START ENTRIES PROVIDED
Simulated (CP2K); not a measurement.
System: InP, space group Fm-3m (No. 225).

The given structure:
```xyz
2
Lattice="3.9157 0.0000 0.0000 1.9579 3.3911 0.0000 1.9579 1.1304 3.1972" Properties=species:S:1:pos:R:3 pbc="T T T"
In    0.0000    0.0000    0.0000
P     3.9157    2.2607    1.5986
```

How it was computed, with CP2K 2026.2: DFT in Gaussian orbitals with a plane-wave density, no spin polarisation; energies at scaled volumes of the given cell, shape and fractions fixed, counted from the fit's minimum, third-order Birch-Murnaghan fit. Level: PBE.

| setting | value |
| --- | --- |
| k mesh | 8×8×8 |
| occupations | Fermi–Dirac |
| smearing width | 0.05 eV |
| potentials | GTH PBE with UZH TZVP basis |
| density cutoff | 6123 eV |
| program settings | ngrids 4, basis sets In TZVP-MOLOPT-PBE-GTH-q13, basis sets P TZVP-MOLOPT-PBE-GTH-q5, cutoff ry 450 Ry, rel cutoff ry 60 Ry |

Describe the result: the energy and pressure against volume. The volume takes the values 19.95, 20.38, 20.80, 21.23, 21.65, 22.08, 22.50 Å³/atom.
END ENTRIES PROVIDED

WORK ORDER -> The answer is the data above, retyped exactly in full.

RESULT ->
Simulated (CP2K); not a measurement.
System: InP, space group Fm-3m (No. 225).

The given structure:
```xyz
2
Lattice="3.9157 0.0000 0.0000 1.9579 3.3911 0.0000 1.9579 1.1304 3.1972" Properties=species:S:1:pos:R:3 pbc="T T T"
In    0.0000    0.0000    0.0000
P     3.9157    2.2607    1.5986
```

How it was computed, with CP2K 2026.2: DFT in Gaussian orbitals with a plane-wave density, no spin polarisation; energies at scaled volumes of the given cell, shape and fractions fixed, counted from the fit's minimum, third-order Birch-Murnaghan fit. Level: PBE.

| setting | value |
| --- | --- |
| k mesh | 8×8×8 |
| occupations | Fermi–Dirac |
| smearing width | 0.05 eV |
| potentials | GTH PBE with UZH TZVP basis |
| density cutoff | 6123 eV |
| program settings | ngrids 4, basis sets In TZVP-MOLOPT-PBE-GTH-q13, basis sets P TZVP-MOLOPT-PBE-GTH-q5, cutoff ry 450 Ry, rel cutoff ry 60 Ry |

Describe the result: the energy and pressure against volume. The volume takes the values 19.95, 20.38, 20.80, 21.23, 21.65, 22.08, 22.50 Å³/atom.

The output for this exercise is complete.